· · · ·

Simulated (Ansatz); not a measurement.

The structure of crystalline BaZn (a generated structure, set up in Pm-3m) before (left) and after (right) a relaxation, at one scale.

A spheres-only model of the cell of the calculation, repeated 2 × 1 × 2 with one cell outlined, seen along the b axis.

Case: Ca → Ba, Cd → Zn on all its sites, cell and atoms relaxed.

· · · ·

### Work request
Write out every record exactly as it appears above.

### Answer area
Simulated (Ansatz); not a measurement.

The structure of crystalline BaZn (a generated structure, set up in Pm-3m) before (left) and after (right) a relaxation, at one scale.

A spheres-only model of the cell of the calculation, repeated 2 × 1 × 2 with one cell outlined, seen along the b axis.

Case: Ca → Ba, Cd → Zn on all its sites, cell and atoms relaxed.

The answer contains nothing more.